§ REQUIREMENT
There is one span to output from the data below: the lines starting at the line with "Method: PBE (plane" and ending at the line with "period: 25.26 Å". Output it exactly, ends included, nothing more.

▼▼▼

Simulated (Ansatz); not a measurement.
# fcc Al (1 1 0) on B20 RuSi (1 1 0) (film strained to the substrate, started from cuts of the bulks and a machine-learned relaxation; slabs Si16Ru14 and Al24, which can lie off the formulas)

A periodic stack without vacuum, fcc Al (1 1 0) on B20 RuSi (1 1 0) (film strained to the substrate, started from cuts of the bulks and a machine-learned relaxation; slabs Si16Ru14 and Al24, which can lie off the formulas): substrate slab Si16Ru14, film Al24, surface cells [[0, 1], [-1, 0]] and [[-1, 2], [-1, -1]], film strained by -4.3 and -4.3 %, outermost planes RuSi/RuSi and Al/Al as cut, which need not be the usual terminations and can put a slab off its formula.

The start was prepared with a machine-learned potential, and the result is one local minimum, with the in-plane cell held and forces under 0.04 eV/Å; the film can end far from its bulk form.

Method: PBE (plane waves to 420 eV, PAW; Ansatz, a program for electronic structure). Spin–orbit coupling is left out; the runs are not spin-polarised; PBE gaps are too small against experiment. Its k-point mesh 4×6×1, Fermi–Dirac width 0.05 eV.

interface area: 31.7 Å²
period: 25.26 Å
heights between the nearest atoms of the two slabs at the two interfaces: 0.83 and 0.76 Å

▲▲▲

§ WRITTEN REPLY
Method: PBE (plane waves to 420 eV, PAW; Ansatz, a program for electronic structure). Spin–orbit coupling is left out; the runs are not spin-polarised; PBE gaps are too small against experiment. Its k-point mesh 4×6×1, Fermi–Dirac width 0.05 eV.

interface area: 31.7 Å²
period: 25.26 Å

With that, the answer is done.